** BRIEF **
Your answer is the lines below, exactly, from the one that contains "## 2. Relaxing the slab" through the one that contains "All atoms relax at the fixed cell.", both included.

(INFORMATION SHOWN begins)
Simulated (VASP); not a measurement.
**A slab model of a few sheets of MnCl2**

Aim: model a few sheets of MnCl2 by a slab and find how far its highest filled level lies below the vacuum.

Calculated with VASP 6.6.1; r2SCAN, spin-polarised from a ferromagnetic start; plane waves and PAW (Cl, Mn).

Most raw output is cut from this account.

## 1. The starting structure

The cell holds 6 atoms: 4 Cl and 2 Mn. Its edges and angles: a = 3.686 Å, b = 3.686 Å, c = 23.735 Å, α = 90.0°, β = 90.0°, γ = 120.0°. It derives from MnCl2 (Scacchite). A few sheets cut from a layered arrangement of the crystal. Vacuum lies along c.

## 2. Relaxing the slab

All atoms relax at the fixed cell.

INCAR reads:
(INFORMATION SHOWN ends)

** WRITTEN REPLY **
## 2. Relaxing the slab

All atoms relax at the fixed cell.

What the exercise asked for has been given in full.